_TASK ITEM_. Write the data out again in full, with no departure from the original.

_MATERIAL PROVIDED_.
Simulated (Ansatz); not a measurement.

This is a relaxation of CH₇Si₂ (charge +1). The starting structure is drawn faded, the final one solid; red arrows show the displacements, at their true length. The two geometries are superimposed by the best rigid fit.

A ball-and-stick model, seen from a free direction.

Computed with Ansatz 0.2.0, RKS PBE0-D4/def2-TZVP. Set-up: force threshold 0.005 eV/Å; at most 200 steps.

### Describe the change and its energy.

_RESPONSE_.
Simulated (Ansatz); not a measurement.

This is a relaxation of CH₇Si₂ (charge +1). The starting structure is drawn faded, the final one solid; red arrows show the displacements, at their true length. The two geometries are superimposed by the best rigid fit.

A ball-and-stick model, seen from a free direction.

Computed with Ansatz 0.2.0, RKS PBE0-D4/def2-TZVP. Set-up: force threshold 0.005 eV/Å; at most 200 steps.

### Describe the change and its energy.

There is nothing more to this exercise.